§ **WORK REQUEST**
Your answer should reproduce the full set of records exactly as given.

§ **MATERIAL SHOWN**
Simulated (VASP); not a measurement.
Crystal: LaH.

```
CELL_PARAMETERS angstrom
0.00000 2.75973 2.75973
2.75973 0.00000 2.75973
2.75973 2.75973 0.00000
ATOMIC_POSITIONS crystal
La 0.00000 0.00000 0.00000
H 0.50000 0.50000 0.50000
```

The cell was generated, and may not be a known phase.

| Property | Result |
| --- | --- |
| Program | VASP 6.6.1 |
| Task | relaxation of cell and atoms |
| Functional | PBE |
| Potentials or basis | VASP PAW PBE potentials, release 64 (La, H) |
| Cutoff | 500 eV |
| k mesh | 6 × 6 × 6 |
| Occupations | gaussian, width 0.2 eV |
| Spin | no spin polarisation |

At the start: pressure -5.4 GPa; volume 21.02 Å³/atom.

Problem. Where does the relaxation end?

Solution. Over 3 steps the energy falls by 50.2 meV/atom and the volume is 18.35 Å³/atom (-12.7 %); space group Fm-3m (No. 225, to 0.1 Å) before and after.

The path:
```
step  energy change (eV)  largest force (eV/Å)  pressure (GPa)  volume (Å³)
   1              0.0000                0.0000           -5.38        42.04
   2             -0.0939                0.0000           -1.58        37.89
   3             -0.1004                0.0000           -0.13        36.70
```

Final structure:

§ **TASK OUTPUT**
Simulated (VASP); not a measurement.
Crystal: LaH.

```
CELL_PARAMETERS angstrom
0.00000 2.75973 2.75973
2.75973 0.00000 2.75973
2.75973 2.75973 0.00000
ATOMIC_POSITIONS crystal
La 0.00000 0.00000 0.00000
H 0.50000 0.50000 0.50000
```

The cell was generated, and may not be a known phase.

| Property | Result |
| --- | --- |
| Program | VASP 6.6.1 |
| Task | relaxation of cell and atoms |
| Functional | PBE |
| Potentials or basis | VASP PAW PBE potentials, release 64 (La, H) |
| Cutoff | 500 eV |
| k mesh | 6 × 6 × 6 |
| Occupations | gaussian, width 0.2 eV |
| Spin | no spin polarisation |

At the start: pressure -5.4 GPa; volume 21.02 Å³/atom.

Problem. Where does the relaxation end?

Solution. Over 3 steps the energy falls by 50.2 meV/atom and the volume is 18.35 Å³/atom (-12.7 %); space group Fm-3m (No. 225, to 0.1 Å) before and after.

The path:
```
step  energy change (eV)  largest force (eV/Å)  pressure (GPa)  volume (Å³)
   1              0.0000                0.0000           -5.38        42.04
   2             -0.0939                0.0000           -1.58        37.89
   3             -0.1004                0.0000           -0.13        36.70
```

Final structure:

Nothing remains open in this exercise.